**Data for review:**
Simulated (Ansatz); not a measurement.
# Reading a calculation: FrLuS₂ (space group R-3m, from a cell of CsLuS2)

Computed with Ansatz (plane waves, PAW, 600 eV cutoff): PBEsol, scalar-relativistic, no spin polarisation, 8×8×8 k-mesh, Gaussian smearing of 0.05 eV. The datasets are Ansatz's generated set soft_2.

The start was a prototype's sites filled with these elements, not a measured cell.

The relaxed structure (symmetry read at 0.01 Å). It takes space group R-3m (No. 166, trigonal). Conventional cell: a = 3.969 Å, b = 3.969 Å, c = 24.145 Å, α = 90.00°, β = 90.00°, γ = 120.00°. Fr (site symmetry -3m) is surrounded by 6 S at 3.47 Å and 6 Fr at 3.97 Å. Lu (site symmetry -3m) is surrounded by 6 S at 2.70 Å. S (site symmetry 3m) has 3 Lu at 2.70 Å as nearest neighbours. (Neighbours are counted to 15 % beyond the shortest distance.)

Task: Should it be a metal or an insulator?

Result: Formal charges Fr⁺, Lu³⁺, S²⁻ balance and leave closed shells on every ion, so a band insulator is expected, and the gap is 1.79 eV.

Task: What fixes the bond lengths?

**Work order:** Could you retype exactly the lines above, starting at the line that contains "# Reading a" and ending at the line that contains "The start was", and nothing more?

**Task output:**
# Reading a calculation: FrLuS₂ (space group R-3m, from a cell of CsLuS2)

Computed with Ansatz (plane waves, PAW, 600 eV cutoff): PBEsol, scalar-relativistic, no spin polarisation, 8×8×8 k-mesh, Gaussian smearing of 0.05 eV. The datasets are Ansatz's generated set soft_2.

The start was a prototype's sites filled with these elements, not a measured cell.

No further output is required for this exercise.